* **EXERCISE**: Some of the lines below need repeating. Reproduce exactly those between the lines holding "spin polarisation |" and "correction | no |", inclusive.

Start of STORED DATA

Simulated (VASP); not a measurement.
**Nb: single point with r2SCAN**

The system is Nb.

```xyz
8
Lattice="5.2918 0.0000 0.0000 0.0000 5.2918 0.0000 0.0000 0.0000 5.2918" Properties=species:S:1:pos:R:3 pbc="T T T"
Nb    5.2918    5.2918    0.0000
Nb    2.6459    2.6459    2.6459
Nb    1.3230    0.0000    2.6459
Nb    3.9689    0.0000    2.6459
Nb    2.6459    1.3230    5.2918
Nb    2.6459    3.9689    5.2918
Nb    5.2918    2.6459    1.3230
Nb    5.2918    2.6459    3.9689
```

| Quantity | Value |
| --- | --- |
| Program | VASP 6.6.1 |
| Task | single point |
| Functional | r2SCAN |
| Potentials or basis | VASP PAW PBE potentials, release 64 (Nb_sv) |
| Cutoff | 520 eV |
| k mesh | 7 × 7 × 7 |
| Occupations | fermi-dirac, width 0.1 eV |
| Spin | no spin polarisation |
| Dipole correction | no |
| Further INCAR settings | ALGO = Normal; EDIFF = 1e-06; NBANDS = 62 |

End of STORED DATA

* **TASK RESULT**:
| Spin | no spin polarisation |
| Dipole correction | no |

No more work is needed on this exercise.